Supplied material:
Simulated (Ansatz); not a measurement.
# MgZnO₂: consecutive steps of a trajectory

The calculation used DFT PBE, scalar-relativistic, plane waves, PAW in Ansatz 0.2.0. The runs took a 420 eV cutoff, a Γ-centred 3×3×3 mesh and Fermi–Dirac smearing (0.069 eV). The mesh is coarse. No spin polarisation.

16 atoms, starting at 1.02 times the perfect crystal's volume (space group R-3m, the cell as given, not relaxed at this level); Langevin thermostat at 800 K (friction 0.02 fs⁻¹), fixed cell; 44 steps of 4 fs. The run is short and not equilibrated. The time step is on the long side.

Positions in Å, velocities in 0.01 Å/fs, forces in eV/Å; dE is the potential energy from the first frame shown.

Assigned task: Nothing but the lines from the start of the data above through the line with "16 atoms, starting" should appear in your answer, copied exactly.

Written answer:
Simulated (Ansatz); not a measurement.
# MgZnO₂: consecutive steps of a trajectory

The calculation used DFT PBE, scalar-relativistic, plane waves, PAW in Ansatz 0.2.0. The runs took a 420 eV cutoff, a Γ-centred 3×3×3 mesh and Fermi–Dirac smearing (0.069 eV). The mesh is coarse. No spin polarisation.

16 atoms, starting at 1.02 times the perfect crystal's volume (space group R-3m, the cell as given, not relaxed at this level); Langevin thermostat at 800 K (friction 0.02 fs⁻¹), fixed cell; 44 steps of 4 fs. The run is short and not equilibrated. The time step is on the long side.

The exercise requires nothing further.